## Assigned task
From start to end, print the entire listing below exactly.

^^^^
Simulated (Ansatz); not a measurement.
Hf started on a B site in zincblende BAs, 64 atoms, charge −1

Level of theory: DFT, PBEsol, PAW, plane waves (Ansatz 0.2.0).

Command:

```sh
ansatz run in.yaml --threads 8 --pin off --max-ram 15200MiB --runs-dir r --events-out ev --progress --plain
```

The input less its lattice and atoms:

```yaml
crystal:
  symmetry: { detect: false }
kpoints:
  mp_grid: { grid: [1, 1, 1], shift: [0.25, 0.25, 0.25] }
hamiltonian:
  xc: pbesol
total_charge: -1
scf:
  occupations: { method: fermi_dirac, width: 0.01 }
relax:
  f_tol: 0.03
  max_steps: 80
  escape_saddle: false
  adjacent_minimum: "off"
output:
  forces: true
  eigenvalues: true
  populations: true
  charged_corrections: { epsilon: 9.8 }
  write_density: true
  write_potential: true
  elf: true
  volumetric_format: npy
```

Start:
^^^^

## Task output
Simulated (Ansatz); not a measurement.
Hf started on a B site in zincblende BAs, 64 atoms, charge −1

Level of theory: DFT, PBEsol, PAW, plane waves (Ansatz 0.2.0).

Command:

```sh
ansatz run in.yaml --threads 8 --pin off --max-ram 15200MiB --runs-dir r --events-out ev --progress --plain
```

The input less its lattice and atoms:

```yaml
crystal:
  symmetry: { detect: false }
kpoints:
  mp_grid: { grid: [1, 1, 1], shift: [0.25, 0.25, 0.25] }
hamiltonian:
  xc: pbesol
total_charge: -1
scf:
  occupations: { method: fermi_dirac, width: 0.01 }
relax:
  f_tol: 0.03
  max_steps: 80
  escape_saddle: false
  adjacent_minimum: "off"
output:
  forces: true
  eigenvalues: true
  populations: true
  charged_corrections: { epsilon: 9.8 }
  write_density: true
  write_potential: true
  elf: true
  volumetric_format: npy
```

Start:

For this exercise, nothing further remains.